Work task => For each line below, write it out exactly as it appears.

Study material =>
>>>>>
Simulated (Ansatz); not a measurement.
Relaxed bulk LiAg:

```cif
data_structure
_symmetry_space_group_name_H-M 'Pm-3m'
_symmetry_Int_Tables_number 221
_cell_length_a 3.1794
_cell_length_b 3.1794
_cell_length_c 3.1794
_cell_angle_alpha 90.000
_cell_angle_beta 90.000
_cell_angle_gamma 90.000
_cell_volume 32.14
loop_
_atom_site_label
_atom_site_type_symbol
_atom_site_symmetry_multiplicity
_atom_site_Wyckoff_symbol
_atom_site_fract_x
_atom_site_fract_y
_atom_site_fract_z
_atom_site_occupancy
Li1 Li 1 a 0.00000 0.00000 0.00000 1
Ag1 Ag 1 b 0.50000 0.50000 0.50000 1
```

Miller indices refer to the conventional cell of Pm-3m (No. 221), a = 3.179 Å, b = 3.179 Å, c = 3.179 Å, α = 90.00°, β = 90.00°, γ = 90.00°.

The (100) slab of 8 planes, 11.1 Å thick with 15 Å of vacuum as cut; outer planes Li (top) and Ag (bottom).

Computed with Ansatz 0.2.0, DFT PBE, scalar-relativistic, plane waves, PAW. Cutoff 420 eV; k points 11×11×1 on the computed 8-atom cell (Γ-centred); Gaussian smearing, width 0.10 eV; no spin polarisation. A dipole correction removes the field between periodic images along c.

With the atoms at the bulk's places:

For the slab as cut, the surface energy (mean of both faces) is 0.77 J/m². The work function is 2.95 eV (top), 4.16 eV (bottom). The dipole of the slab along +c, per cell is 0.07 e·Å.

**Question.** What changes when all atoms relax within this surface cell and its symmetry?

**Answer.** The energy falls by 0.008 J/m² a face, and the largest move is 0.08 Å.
<<<<<

Written reply =>
Simulated (Ansatz); not a measurement.
Relaxed bulk LiAg:

```cif
data_structure
_symmetry_space_group_name_H-M 'Pm-3m'
_symmetry_Int_Tables_number 221
_cell_length_a 3.1794
_cell_length_b 3.1794
_cell_length_c 3.1794
_cell_angle_alpha 90.000
_cell_angle_beta 90.000
_cell_angle_gamma 90.000
_cell_volume 32.14
loop_
_atom_site_label
_atom_site_type_symbol
_atom_site_symmetry_multiplicity
_atom_site_Wyckoff_symbol
_atom_site_fract_x
_atom_site_fract_y
_atom_site_fract_z
_atom_site_occupancy
Li1 Li 1 a 0.00000 0.00000 0.00000 1
Ag1 Ag 1 b 0.50000 0.50000 0.50000 1
```

Miller indices refer to the conventional cell of Pm-3m (No. 221), a = 3.179 Å, b = 3.179 Å, c = 3.179 Å, α = 90.00°, β = 90.00°, γ = 90.00°.

The (100) slab of 8 planes, 11.1 Å thick with 15 Å of vacuum as cut; outer planes Li (top) and Ag (bottom).

Computed with Ansatz 0.2.0, DFT PBE, scalar-relativistic, plane waves, PAW. Cutoff 420 eV; k points 11×11×1 on the computed 8-atom cell (Γ-centred); Gaussian smearing, width 0.10 eV; no spin polarisation. A dipole correction removes the field between periodic images along c.

With the atoms at the bulk's places:

For the slab as cut, the surface energy (mean of both faces) is 0.77 J/m². The work function is 2.95 eV (top), 4.16 eV (bottom). The dipole of the slab along +c, per cell is 0.07 e·Å.

**Question.** What changes when all atoms relax within this surface cell and its symmetry?

**Answer.** The energy falls by 0.008 J/m² a face, and the largest move is 0.08 Å.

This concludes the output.